***

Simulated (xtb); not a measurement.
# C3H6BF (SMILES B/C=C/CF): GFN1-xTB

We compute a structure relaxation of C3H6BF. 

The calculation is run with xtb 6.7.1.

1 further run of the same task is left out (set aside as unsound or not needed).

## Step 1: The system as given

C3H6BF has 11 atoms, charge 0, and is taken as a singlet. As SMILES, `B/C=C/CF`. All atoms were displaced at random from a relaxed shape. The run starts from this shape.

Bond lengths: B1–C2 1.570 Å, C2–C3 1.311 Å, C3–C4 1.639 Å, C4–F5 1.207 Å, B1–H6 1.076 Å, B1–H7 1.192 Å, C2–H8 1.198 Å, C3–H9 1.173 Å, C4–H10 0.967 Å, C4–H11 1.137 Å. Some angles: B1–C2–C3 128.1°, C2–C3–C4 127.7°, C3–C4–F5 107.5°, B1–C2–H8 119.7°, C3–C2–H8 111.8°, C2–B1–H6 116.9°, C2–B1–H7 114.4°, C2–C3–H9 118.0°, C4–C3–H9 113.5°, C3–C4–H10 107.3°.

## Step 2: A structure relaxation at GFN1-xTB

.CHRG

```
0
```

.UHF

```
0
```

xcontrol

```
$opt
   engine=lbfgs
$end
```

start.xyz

***

* REQUIREMENT: The entire listing needs to be output again, exactly, please.

* REPLY:
Simulated (xtb); not a measurement.
# C3H6BF (SMILES B/C=C/CF): GFN1-xTB

We compute a structure relaxation of C3H6BF. 

The calculation is run with xtb 6.7.1.

1 further run of the same task is left out (set aside as unsound or not needed).

## Step 1: The system as given

C3H6BF has 11 atoms, charge 0, and is taken as a singlet. As SMILES, `B/C=C/CF`. All atoms were displaced at random from a relaxed shape. The run starts from this shape.

Bond lengths: B1–C2 1.570 Å, C2–C3 1.311 Å, C3–C4 1.639 Å, C4–F5 1.207 Å, B1–H6 1.076 Å, B1–H7 1.192 Å, C2–H8 1.198 Å, C3–H9 1.173 Å, C4–H10 0.967 Å, C4–H11 1.137 Å. Some angles: B1–C2–C3 128.1°, C2–C3–C4 127.7°, C3–C4–F5 107.5°, B1–C2–H8 119.7°, C3–C2–H8 111.8°, C2–B1–H6 116.9°, C2–B1–H7 114.4°, C2–C3–H9 118.0°, C4–C3–H9 113.5°, C3–C4–H10 107.3°.

## Step 2: A structure relaxation at GFN1-xTB

.CHRG

```
0
```

.UHF

```
0
```

xcontrol

```
$opt
   engine=lbfgs
$end
```

start.xyz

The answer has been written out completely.